------------

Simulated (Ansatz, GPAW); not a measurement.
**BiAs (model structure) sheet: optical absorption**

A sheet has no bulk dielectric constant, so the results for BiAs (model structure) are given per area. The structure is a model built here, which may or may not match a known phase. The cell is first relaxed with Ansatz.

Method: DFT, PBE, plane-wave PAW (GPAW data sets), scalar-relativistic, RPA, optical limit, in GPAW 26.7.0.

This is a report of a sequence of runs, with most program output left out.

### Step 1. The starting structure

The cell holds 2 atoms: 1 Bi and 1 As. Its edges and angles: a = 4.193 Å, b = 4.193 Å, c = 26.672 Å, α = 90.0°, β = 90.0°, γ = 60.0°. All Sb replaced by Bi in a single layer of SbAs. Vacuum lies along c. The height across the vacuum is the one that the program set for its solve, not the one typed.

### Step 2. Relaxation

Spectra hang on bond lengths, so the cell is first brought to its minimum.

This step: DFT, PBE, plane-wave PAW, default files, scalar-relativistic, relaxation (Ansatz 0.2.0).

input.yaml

------------

» Requirement: Your task is to print all of the records exactly.

» Task solution:
Simulated (Ansatz, GPAW); not a measurement.
**BiAs (model structure) sheet: optical absorption**

A sheet has no bulk dielectric constant, so the results for BiAs (model structure) are given per area. The structure is a model built here, which may or may not match a known phase. The cell is first relaxed with Ansatz.

Method: DFT, PBE, plane-wave PAW (GPAW data sets), scalar-relativistic, RPA, optical limit, in GPAW 26.7.0.

This is a report of a sequence of runs, with most program output left out.

### Step 1. The starting structure

The cell holds 2 atoms: 1 Bi and 1 As. Its edges and angles: a = 4.193 Å, b = 4.193 Å, c = 26.672 Å, α = 90.0°, β = 90.0°, γ = 60.0°. All Sb replaced by Bi in a single layer of SbAs. Vacuum lies along c. The height across the vacuum is the one that the program set for its solve, not the one typed.

### Step 2. Relaxation

Spectra hang on bond lengths, so the cell is first brought to its minimum.

This step: DFT, PBE, plane-wave PAW, default files, scalar-relativistic, relaxation (Ansatz 0.2.0).

input.yaml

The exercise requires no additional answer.